WORK ITEM: Please output each line of the data exactly as it appears.

○ ○ ○

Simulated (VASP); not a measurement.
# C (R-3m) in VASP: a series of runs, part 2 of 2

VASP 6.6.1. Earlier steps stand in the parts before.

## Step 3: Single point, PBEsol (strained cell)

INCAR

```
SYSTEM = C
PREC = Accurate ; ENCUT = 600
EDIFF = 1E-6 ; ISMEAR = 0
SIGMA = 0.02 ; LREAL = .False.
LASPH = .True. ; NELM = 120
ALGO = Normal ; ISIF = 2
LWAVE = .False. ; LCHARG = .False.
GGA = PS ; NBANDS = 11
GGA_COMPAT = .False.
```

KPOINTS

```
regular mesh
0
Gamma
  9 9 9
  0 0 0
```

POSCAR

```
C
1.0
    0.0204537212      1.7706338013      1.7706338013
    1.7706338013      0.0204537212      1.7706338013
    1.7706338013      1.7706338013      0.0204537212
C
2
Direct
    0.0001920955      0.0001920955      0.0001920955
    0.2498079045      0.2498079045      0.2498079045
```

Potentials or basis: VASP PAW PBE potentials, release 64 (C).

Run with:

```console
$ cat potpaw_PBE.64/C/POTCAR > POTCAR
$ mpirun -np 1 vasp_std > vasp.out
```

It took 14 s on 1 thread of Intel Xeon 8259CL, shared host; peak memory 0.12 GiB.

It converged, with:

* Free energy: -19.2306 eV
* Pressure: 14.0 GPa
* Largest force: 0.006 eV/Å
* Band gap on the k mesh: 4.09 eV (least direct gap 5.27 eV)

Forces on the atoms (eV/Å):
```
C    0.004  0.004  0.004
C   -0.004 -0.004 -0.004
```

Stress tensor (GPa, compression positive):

○ ○ ○

WRITTEN RESPONSE:
Simulated (VASP); not a measurement.
# C (R-3m) in VASP: a series of runs, part 2 of 2

VASP 6.6.1. Earlier steps stand in the parts before.

## Step 3: Single point, PBEsol (strained cell)

INCAR

```
SYSTEM = C
PREC = Accurate ; ENCUT = 600
EDIFF = 1E-6 ; ISMEAR = 0
SIGMA = 0.02 ; LREAL = .False.
LASPH = .True. ; NELM = 120
ALGO = Normal ; ISIF = 2
LWAVE = .False. ; LCHARG = .False.
GGA = PS ; NBANDS = 11
GGA_COMPAT = .False.
```

KPOINTS

```
regular mesh
0
Gamma
  9 9 9
  0 0 0
```

POSCAR

```
C
1.0
    0.0204537212      1.7706338013      1.7706338013
    1.7706338013      0.0204537212      1.7706338013
    1.7706338013      1.7706338013      0.0204537212
C
2
Direct
    0.0001920955      0.0001920955      0.0001920955
    0.2498079045      0.2498079045      0.2498079045
```

Potentials or basis: VASP PAW PBE potentials, release 64 (C).

Run with:

```console
$ cat potpaw_PBE.64/C/POTCAR > POTCAR
$ mpirun -np 1 vasp_std > vasp.out
```

It took 14 s on 1 thread of Intel Xeon 8259CL, shared host; peak memory 0.12 GiB.

It converged, with:

* Free energy: -19.2306 eV
* Pressure: 14.0 GPa
* Largest force: 0.006 eV/Å
* Band gap on the k mesh: 4.09 eV (least direct gap 5.27 eV)

Forces on the atoms (eV/Å):
```
C    0.004  0.004  0.004
C   -0.004 -0.004 -0.004
```

Stress tensor (GPa, compression positive):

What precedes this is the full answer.